[Activity] Can you quote, word for word, every line from the first line of the records below through the line containing "All numbers below", and nothing else?

- - -

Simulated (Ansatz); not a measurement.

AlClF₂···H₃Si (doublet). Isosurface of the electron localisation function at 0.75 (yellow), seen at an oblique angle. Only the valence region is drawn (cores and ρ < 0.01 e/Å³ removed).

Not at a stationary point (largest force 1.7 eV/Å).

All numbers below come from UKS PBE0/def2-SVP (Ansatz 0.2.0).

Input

- - -

[Response]
Simulated (Ansatz); not a measurement.

AlClF₂···H₃Si (doublet). Isosurface of the electron localisation function at 0.75 (yellow), seen at an oblique angle. Only the valence region is drawn (cores and ρ < 0.01 e/Å³ removed).

Not at a stationary point (largest force 1.7 eV/Å).

All numbers below come from UKS PBE0/def2-SVP (Ansatz 0.2.0).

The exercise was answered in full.